§ ENTRIES SHOWN
==========

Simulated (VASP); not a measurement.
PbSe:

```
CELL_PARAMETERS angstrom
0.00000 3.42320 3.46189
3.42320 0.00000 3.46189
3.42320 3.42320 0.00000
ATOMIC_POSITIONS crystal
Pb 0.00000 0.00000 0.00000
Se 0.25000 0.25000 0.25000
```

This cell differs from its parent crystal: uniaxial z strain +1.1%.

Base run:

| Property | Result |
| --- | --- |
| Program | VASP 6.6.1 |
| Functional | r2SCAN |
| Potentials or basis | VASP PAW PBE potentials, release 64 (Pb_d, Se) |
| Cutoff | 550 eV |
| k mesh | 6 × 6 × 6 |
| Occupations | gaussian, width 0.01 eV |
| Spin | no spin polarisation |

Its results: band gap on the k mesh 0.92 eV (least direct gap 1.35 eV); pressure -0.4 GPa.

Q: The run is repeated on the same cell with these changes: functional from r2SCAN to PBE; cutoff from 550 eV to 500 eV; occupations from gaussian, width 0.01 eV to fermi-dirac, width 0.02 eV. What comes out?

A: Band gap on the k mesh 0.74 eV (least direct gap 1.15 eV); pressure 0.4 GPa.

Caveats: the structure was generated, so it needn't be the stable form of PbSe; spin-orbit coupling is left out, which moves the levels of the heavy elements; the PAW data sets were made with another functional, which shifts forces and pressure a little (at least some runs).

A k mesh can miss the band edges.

==========

§ ASSIGNMENT
Of the entries above, transcribe exactly those lines that fall between the line containing "Its results: band" and the line containing "Q: The run is", together with those two lines.

§ ANSWER BOX
Its results: band gap on the k mesh 0.92 eV (least direct gap 1.35 eV); pressure -0.4 GPa.

Q: The run is repeated on the same cell with these changes: functional from r2SCAN to PBE; cutoff from 550 eV to 500 eV; occupations from gaussian, width 0.01 eV to fermi-dirac, width 0.02 eV. What comes out?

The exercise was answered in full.